- Requirement
So that nothing is lost, transcribe each line of the records exactly.

Given entries section start

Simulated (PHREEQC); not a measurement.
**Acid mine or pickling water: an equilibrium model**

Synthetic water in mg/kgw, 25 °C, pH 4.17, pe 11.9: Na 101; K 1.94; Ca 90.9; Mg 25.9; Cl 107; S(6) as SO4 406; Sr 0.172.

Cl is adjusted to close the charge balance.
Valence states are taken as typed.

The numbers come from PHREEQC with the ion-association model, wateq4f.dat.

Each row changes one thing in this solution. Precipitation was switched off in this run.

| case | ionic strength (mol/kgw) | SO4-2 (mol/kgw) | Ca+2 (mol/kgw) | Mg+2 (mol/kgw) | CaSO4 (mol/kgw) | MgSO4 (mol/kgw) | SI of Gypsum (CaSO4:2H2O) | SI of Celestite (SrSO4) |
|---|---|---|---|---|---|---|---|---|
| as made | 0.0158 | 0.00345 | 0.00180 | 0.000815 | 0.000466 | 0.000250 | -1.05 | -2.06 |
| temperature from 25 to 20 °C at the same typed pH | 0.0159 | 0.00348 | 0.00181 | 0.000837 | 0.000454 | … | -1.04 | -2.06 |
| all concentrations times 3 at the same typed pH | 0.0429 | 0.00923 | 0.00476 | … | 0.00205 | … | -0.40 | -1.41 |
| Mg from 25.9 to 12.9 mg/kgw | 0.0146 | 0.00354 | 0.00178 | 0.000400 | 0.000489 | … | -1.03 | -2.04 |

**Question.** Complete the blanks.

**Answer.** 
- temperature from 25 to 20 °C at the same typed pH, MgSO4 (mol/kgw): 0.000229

Given entries section end

- Written answer
Simulated (PHREEQC); not a measurement.
**Acid mine or pickling water: an equilibrium model**

Synthetic water in mg/kgw, 25 °C, pH 4.17, pe 11.9: Na 101; K 1.94; Ca 90.9; Mg 25.9; Cl 107; S(6) as SO4 406; Sr 0.172.

Cl is adjusted to close the charge balance.
Valence states are taken as typed.

The numbers come from PHREEQC with the ion-association model, wateq4f.dat.

Each row changes one thing in this solution. Precipitation was switched off in this run.

| case | ionic strength (mol/kgw) | SO4-2 (mol/kgw) | Ca+2 (mol/kgw) | Mg+2 (mol/kgw) | CaSO4 (mol/kgw) | MgSO4 (mol/kgw) | SI of Gypsum (CaSO4:2H2O) | SI of Celestite (SrSO4) |
|---|---|---|---|---|---|---|---|---|
| as made | 0.0158 | 0.00345 | 0.00180 | 0.000815 | 0.000466 | 0.000250 | -1.05 | -2.06 |
| temperature from 25 to 20 °C at the same typed pH | 0.0159 | 0.00348 | 0.00181 | 0.000837 | 0.000454 | … | -1.04 | -2.06 |
| all concentrations times 3 at the same typed pH | 0.0429 | 0.00923 | 0.00476 | … | 0.00205 | … | -0.40 | -1.41 |
| Mg from 25.9 to 12.9 mg/kgw | 0.0146 | 0.00354 | 0.00178 | 0.000400 | 0.000489 | … | -1.03 | -2.04 |

**Question.** Complete the blanks.

**Answer.** 
- temperature from 25 to 20 °C at the same typed pH, MgSO4 (mol/kgw): 0.000229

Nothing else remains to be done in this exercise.